◆ PROVIDED MATERIAL:
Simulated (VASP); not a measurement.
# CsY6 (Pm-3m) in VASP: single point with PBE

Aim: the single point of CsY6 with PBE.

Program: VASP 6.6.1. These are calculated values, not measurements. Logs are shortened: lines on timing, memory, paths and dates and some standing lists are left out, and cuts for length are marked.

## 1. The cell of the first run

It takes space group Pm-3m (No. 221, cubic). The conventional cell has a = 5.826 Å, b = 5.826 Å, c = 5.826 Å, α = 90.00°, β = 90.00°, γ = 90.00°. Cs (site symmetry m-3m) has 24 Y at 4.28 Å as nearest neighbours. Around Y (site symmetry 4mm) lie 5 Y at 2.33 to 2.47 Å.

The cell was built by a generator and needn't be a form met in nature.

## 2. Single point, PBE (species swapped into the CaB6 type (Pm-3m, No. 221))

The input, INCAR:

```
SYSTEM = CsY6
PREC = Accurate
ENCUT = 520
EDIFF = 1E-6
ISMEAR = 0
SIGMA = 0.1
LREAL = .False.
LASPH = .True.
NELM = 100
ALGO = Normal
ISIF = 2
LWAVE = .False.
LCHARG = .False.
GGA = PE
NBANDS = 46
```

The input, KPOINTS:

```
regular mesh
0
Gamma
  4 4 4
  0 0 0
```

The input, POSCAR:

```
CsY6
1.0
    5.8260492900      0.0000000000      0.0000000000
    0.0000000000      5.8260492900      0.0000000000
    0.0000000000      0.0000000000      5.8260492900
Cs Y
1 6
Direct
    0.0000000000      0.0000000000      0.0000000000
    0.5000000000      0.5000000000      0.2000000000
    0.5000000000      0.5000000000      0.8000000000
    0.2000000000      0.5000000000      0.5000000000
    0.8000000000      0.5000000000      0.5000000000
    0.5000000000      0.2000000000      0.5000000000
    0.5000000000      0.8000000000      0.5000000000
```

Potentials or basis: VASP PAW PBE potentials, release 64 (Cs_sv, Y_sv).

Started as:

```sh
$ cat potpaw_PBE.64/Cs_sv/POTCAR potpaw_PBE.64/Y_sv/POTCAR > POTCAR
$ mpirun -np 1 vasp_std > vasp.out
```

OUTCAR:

◆ BRIEF:
Above are the entries; repeat their lines exactly, from the first through the one that contains "Program: VASP 6.6.1.".

◆ WORKED SOLUTION:
Simulated (VASP); not a measurement.
# CsY6 (Pm-3m) in VASP: single point with PBE

Aim: the single point of CsY6 with PBE.

Program: VASP 6.6.1. These are calculated values, not measurements. Logs are shortened: lines on timing, memory, paths and dates and some standing lists are left out, and cuts for length are marked.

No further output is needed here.